=== TASK ITEM ===
The lines from the top of the data down to the line with "(1) AgMetal (solid);" should be repeated exactly, both ends included.

=== DATASET EXCERPTS ===
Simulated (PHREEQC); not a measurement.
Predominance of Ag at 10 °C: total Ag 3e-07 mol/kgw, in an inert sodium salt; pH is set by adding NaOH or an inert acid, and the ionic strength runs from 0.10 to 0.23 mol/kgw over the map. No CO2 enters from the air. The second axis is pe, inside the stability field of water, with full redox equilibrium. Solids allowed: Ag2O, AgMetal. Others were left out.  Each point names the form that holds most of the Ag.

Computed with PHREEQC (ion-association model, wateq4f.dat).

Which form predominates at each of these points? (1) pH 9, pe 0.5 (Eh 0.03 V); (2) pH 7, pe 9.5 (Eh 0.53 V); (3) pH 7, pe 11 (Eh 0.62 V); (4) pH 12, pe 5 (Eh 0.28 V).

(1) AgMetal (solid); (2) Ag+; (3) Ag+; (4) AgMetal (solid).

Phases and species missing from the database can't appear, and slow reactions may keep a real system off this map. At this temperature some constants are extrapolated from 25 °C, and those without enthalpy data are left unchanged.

=== ANSWER BOX ===
Simulated (PHREEQC); not a measurement.
Predominance of Ag at 10 °C: total Ag 3e-07 mol/kgw, in an inert sodium salt; pH is set by adding NaOH or an inert acid, and the ionic strength runs from 0.10 to 0.23 mol/kgw over the map. No CO2 enters from the air. The second axis is pe, inside the stability field of water, with full redox equilibrium. Solids allowed: Ag2O, AgMetal. Others were left out.  Each point names the form that holds most of the Ag.

Computed with PHREEQC (ion-association model, wateq4f.dat).

Which form predominates at each of these points? (1) pH 9, pe 0.5 (Eh 0.03 V); (2) pH 7, pe 9.5 (Eh 0.53 V); (3) pH 7, pe 11 (Eh 0.62 V); (4) pH 12, pe 5 (Eh 0.28 V).

(1) AgMetal (solid); (2) Ag+; (3) Ag+; (4) AgMetal (solid).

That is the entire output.